Please give back, word for word, only the lines starting at the one containing "Result: A gap of 1.53 eV, indirect." and ending at the one containing "The first step" within the material below.

************
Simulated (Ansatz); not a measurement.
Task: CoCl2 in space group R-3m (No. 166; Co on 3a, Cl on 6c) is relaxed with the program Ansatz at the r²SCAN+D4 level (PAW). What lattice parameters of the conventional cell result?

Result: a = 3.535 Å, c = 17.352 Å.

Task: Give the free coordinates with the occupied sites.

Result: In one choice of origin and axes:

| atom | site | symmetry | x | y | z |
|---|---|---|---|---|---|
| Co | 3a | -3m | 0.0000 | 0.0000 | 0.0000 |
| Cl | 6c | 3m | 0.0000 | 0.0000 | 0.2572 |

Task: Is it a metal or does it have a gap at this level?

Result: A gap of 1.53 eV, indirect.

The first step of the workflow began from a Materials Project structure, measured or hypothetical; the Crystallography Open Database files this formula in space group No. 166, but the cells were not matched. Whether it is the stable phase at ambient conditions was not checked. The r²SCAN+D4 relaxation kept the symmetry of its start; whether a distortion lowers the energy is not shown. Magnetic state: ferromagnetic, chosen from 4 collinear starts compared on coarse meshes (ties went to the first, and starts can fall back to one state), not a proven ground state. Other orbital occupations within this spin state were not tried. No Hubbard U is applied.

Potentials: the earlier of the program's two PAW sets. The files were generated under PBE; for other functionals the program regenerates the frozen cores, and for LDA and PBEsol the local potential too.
************

- **SOLUTION**
Result: A gap of 1.53 eV, indirect.

The first step of the workflow began from a Materials Project structure, measured or hypothetical; the Crystallography Open Database files this formula in space group No. 166, but the cells were not matched. Whether it is the stable phase at ambient conditions was not checked. The r²SCAN+D4 relaxation kept the symmetry of its start; whether a distortion lowers the energy is not shown. Magnetic state: ferromagnetic, chosen from 4 collinear starts compared on coarse meshes (ties went to the first, and starts can fall back to one state), not a proven ground state. Other orbital occupations within this spin state were not tried. No Hubbard U is applied.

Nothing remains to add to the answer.